### WORK INSTRUCTION:
Copy out, word for word, the lines from the start of the data below through the line containing "System: 1T-BiTeI under", and no others.

===
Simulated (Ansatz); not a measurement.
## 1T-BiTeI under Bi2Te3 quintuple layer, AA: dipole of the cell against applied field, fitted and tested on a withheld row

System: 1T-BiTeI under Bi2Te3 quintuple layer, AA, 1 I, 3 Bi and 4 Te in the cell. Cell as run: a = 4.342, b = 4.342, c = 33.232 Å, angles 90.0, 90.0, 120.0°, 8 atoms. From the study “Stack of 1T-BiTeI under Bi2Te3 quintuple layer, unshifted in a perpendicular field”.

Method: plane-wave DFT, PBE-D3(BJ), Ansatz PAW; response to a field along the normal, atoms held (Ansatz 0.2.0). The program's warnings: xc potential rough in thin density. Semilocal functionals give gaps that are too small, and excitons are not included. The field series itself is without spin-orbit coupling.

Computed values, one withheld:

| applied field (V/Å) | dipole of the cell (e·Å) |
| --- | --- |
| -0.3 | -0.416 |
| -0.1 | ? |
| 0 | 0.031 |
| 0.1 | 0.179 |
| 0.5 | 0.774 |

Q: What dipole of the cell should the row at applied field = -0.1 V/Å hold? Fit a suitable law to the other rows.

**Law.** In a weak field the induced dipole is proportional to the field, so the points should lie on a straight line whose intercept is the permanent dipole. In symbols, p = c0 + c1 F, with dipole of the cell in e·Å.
===

### EXERCISE ANSWER:
Simulated (Ansatz); not a measurement.
## 1T-BiTeI under Bi2Te3 quintuple layer, AA: dipole of the cell against applied field, fitted and tested on a withheld row

System: 1T-BiTeI under Bi2Te3 quintuple layer, AA, 1 I, 3 Bi and 4 Te in the cell. Cell as run: a = 4.342, b = 4.342, c = 33.232 Å, angles 90.0, 90.0, 120.0°, 8 atoms. From the study “Stack of 1T-BiTeI under Bi2Te3 quintuple layer, unshifted in a perpendicular field”.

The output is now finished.